» **TASK ITEM**
From the line with "# BHLYP/def2-SVP (core" to the line with "The species is", retype every line exactly, including those two, and leave out the rest of the data below.

::: PROVIDED INFORMATION

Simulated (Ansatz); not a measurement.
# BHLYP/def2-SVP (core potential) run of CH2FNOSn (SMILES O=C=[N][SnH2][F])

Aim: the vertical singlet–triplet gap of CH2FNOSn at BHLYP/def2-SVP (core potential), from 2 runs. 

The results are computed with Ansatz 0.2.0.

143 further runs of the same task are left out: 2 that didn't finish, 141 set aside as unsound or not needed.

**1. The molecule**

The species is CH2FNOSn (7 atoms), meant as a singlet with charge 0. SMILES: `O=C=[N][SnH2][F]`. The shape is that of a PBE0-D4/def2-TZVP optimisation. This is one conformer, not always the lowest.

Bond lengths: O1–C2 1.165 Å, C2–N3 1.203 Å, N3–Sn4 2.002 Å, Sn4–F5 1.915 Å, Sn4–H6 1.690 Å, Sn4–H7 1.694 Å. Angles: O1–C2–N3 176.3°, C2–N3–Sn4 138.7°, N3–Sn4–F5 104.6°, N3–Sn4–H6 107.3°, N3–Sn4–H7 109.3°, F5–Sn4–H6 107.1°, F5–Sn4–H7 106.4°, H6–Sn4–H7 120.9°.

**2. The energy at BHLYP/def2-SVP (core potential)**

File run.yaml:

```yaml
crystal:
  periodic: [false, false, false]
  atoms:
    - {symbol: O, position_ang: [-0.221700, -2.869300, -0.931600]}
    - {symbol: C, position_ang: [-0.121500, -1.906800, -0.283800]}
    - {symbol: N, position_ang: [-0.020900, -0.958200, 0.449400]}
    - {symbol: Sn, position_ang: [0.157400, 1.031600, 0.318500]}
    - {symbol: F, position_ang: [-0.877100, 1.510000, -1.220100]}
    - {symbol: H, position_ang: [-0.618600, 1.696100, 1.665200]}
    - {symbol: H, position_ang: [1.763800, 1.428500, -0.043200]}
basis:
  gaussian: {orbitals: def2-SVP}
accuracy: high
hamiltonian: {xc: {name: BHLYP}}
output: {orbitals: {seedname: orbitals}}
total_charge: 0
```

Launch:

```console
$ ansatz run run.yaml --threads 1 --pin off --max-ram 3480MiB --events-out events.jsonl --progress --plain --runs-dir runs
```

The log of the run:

::::::

» **RESULT**
# BHLYP/def2-SVP (core potential) run of CH2FNOSn (SMILES O=C=[N][SnH2][F])

Aim: the vertical singlet–triplet gap of CH2FNOSn at BHLYP/def2-SVP (core potential), from 2 runs. 

The results are computed with Ansatz 0.2.0.

143 further runs of the same task are left out: 2 that didn't finish, 141 set aside as unsound or not needed.

**1. The molecule**

The species is CH2FNOSn (7 atoms), meant as a singlet with charge 0. SMILES: `O=C=[N][SnH2][F]`. The shape is that of a PBE0-D4/def2-TZVP optimisation. This is one conformer, not always the lowest.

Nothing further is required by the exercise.